* **BRIEF**
Up to and including the line containing "2.97 | 11.62 |", set down each line of the entries below exactly, starting from the first, and leave out the rest.

* **RECORDED DATA**
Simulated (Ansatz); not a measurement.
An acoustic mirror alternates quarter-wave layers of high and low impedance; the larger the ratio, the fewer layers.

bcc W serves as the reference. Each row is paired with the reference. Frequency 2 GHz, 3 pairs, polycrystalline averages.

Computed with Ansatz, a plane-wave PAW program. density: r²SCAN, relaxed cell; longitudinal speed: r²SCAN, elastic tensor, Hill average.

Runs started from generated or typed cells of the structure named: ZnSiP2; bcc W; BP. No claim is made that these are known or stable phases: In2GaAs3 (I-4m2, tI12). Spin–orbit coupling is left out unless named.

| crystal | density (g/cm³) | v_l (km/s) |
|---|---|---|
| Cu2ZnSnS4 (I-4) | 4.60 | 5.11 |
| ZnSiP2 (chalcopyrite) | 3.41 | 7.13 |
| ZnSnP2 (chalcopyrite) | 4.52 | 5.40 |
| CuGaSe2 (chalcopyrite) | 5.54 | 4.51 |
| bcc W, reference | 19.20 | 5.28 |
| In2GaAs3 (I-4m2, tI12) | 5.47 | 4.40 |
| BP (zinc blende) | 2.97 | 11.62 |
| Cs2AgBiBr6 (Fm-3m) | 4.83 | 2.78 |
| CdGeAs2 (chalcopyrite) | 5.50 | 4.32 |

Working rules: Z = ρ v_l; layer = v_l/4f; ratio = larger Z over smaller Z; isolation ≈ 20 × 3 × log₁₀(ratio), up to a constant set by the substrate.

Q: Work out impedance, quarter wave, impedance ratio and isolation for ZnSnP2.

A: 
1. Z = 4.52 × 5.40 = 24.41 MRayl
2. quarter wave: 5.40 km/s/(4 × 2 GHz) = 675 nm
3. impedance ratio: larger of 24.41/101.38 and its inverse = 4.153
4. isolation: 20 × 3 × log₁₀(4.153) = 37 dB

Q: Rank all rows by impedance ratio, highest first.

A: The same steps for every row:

* **EXERCISE SOLUTION**
Simulated (Ansatz); not a measurement.
An acoustic mirror alternates quarter-wave layers of high and low impedance; the larger the ratio, the fewer layers.

bcc W serves as the reference. Each row is paired with the reference. Frequency 2 GHz, 3 pairs, polycrystalline averages.

Computed with Ansatz, a plane-wave PAW program. density: r²SCAN, relaxed cell; longitudinal speed: r²SCAN, elastic tensor, Hill average.

Runs started from generated or typed cells of the structure named: ZnSiP2; bcc W; BP. No claim is made that these are known or stable phases: In2GaAs3 (I-4m2, tI12). Spin–orbit coupling is left out unless named.

| crystal | density (g/cm³) | v_l (km/s) |
|---|---|---|
| Cu2ZnSnS4 (I-4) | 4.60 | 5.11 |
| ZnSiP2 (chalcopyrite) | 3.41 | 7.13 |
| ZnSnP2 (chalcopyrite) | 4.52 | 5.40 |
| CuGaSe2 (chalcopyrite) | 5.54 | 4.51 |
| bcc W, reference | 19.20 | 5.28 |
| In2GaAs3 (I-4m2, tI12) | 5.47 | 4.40 |
| BP (zinc blende) | 2.97 | 11.62 |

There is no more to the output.